## SUPPLIED ENTRIES
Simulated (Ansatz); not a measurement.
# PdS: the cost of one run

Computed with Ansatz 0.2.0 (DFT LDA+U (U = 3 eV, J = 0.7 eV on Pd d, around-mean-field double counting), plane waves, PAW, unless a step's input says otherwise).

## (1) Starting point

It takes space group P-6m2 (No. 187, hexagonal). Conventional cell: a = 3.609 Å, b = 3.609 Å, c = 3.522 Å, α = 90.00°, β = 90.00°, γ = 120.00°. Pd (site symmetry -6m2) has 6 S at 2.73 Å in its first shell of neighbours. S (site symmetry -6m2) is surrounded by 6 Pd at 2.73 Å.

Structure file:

## WORK ITEM
The expected output is the complete listing, word for word.

## TASK SOLUTION
Simulated (Ansatz); not a measurement.
# PdS: the cost of one run

Computed with Ansatz 0.2.0 (DFT LDA+U (U = 3 eV, J = 0.7 eV on Pd d, around-mean-field double counting), plane waves, PAW, unless a step's input says otherwise).

## (1) Starting point

It takes space group P-6m2 (No. 187, hexagonal). Conventional cell: a = 3.609 Å, b = 3.609 Å, c = 3.522 Å, α = 90.00°, β = 90.00°, γ = 120.00°. Pd (site symmetry -6m2) has 6 S at 2.73 Å in its first shell of neighbours. S (site symmetry -6m2) is surrounded by 6 Pd at 2.73 Å.

Structure file:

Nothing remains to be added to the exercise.